Data excerpts:
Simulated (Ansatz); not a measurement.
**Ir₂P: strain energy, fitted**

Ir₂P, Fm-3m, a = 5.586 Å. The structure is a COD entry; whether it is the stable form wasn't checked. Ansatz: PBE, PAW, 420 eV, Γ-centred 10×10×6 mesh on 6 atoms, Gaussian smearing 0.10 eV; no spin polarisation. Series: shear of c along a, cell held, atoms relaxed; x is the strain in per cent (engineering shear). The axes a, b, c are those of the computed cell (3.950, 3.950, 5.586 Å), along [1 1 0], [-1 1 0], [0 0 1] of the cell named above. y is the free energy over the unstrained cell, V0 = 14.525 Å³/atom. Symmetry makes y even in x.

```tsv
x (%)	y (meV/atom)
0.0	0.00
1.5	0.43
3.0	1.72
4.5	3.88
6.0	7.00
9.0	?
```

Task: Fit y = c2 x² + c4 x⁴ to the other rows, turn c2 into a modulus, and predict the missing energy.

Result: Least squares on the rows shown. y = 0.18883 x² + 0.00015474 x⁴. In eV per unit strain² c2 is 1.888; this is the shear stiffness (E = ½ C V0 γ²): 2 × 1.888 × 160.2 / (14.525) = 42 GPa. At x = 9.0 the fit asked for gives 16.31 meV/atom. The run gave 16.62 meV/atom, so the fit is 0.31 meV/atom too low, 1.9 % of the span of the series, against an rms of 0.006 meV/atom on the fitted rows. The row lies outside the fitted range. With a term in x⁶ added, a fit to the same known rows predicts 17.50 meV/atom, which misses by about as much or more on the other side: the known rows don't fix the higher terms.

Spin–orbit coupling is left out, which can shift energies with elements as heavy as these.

Requirement:
Your answer must be the data above, copied exactly from its first line through the line containing "strain energy, fitted**", and nothing more.

Exercise response:
Simulated (Ansatz); not a measurement.
**Ir₂P: strain energy, fitted**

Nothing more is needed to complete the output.